Work item: Start at the first line of the listing below. Write out each line exactly, stopping after the one that contains "F: football cage".

Data supplied:
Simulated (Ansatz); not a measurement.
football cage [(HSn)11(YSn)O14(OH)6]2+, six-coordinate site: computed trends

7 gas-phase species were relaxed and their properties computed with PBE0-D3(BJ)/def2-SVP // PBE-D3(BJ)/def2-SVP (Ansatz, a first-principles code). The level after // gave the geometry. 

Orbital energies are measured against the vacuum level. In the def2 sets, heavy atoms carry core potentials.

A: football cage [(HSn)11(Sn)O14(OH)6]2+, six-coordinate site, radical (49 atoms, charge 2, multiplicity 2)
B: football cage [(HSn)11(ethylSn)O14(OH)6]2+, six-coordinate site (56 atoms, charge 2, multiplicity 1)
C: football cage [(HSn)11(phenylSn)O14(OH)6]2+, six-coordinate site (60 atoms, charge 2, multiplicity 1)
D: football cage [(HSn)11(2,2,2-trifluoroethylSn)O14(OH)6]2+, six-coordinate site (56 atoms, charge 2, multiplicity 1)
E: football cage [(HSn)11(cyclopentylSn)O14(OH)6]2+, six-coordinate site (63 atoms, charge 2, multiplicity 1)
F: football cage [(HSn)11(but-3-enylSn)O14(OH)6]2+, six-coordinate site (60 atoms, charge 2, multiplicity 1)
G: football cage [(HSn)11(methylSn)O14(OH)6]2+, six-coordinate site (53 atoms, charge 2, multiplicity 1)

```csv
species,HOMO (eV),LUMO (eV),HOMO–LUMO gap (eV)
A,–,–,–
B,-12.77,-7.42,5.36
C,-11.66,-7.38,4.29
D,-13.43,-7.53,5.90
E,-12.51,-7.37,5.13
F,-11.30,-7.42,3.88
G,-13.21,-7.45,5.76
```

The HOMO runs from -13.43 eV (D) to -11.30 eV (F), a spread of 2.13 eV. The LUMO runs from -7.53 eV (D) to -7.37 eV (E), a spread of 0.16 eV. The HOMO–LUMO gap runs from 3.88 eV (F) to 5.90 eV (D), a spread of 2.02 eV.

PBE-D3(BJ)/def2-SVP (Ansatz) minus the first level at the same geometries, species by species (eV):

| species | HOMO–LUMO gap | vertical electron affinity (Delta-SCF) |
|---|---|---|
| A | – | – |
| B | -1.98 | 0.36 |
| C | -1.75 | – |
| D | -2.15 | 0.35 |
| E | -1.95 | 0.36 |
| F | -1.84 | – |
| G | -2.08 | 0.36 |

Solution:
Simulated (Ansatz); not a measurement.
football cage [(HSn)11(YSn)O14(OH)6]2+, six-coordinate site: computed trends

7 gas-phase species were relaxed and their properties computed with PBE0-D3(BJ)/def2-SVP // PBE-D3(BJ)/def2-SVP (Ansatz, a first-principles code). The level after // gave the geometry. 

Orbital energies are measured against the vacuum level. In the def2 sets, heavy atoms carry core potentials.

A: football cage [(HSn)11(Sn)O14(OH)6]2+, six-coordinate site, radical (49 atoms, charge 2, multiplicity 2)
B: football cage [(HSn)11(ethylSn)O14(OH)6]2+, six-coordinate site (56 atoms, charge 2, multiplicity 1)
C: football cage [(HSn)11(phenylSn)O14(OH)6]2+, six-coordinate site (60 atoms, charge 2, multiplicity 1)
D: football cage [(HSn)11(2,2,2-trifluoroethylSn)O14(OH)6]2+, six-coordinate site (56 atoms, charge 2, multiplicity 1)
E: football cage [(HSn)11(cyclopentylSn)O14(OH)6]2+, six-coordinate site (63 atoms, charge 2, multiplicity 1)
F: football cage [(HSn)11(but-3-enylSn)O14(OH)6]2+, six-coordinate site (60 atoms, charge 2, multiplicity 1)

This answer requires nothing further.